◆ RECORDS SHOWN
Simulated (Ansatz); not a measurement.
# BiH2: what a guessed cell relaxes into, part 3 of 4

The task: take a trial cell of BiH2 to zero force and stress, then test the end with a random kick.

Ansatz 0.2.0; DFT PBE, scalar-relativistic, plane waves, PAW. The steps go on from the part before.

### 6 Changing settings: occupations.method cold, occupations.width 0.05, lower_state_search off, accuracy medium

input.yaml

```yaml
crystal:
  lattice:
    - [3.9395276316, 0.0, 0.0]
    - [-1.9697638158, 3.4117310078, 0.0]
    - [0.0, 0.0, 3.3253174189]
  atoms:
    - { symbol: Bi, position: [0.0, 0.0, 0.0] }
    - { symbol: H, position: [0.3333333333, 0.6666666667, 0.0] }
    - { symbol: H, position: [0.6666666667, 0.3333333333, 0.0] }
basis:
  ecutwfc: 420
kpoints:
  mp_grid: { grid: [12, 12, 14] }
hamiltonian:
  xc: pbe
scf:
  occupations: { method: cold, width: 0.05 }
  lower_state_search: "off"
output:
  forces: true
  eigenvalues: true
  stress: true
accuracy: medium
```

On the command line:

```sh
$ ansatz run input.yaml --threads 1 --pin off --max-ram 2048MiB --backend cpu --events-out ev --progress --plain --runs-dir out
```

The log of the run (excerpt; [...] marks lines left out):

◆ ACTIVITY
From the opening line of the data above through the line that contains "Ansatz 0.2.0; DFT", please print each line as it stands and only those lines.

◆ RESULT
Simulated (Ansatz); not a measurement.
# BiH2: what a guessed cell relaxes into, part 3 of 4

The task: take a trial cell of BiH2 to zero force and stress, then test the end with a random kick.

Ansatz 0.2.0; DFT PBE, scalar-relativistic, plane waves, PAW. The steps go on from the part before.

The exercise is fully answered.